▶ [PROVIDED MATERIAL]:
----------

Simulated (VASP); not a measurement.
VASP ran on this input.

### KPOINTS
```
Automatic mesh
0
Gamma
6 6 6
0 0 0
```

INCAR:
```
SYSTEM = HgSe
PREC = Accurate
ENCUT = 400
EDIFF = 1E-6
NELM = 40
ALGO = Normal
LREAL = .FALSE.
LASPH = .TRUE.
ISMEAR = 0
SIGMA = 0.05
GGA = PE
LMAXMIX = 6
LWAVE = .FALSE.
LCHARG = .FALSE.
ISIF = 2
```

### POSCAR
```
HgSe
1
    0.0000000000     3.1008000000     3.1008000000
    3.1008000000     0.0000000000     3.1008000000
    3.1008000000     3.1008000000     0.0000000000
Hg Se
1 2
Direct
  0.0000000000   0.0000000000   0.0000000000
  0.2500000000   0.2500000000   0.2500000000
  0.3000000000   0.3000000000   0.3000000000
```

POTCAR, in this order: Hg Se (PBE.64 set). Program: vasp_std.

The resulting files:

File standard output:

----------

▶ [ASSIGNMENT]:
The records above should be returned exactly.

▶ [WRITTEN REPLY]:
Simulated (VASP); not a measurement.
VASP ran on this input.

### KPOINTS
```
Automatic mesh
0
Gamma
6 6 6
0 0 0
```

INCAR:
```
SYSTEM = HgSe
PREC = Accurate
ENCUT = 400
EDIFF = 1E-6
NELM = 40
ALGO = Normal
LREAL = .FALSE.
LASPH = .TRUE.
ISMEAR = 0
SIGMA = 0.05
GGA = PE
LMAXMIX = 6
LWAVE = .FALSE.
LCHARG = .FALSE.
ISIF = 2
```

### POSCAR
```
HgSe
1
    0.0000000000     3.1008000000     3.1008000000
    3.1008000000     0.0000000000     3.1008000000
    3.1008000000     3.1008000000     0.0000000000
Hg Se
1 2
Direct
  0.0000000000   0.0000000000   0.0000000000
  0.2500000000   0.2500000000   0.2500000000
  0.3000000000   0.3000000000   0.3000000000
```

POTCAR, in this order: Hg Se (PBE.64 set). Program: vasp_std.

The resulting files:

File standard output:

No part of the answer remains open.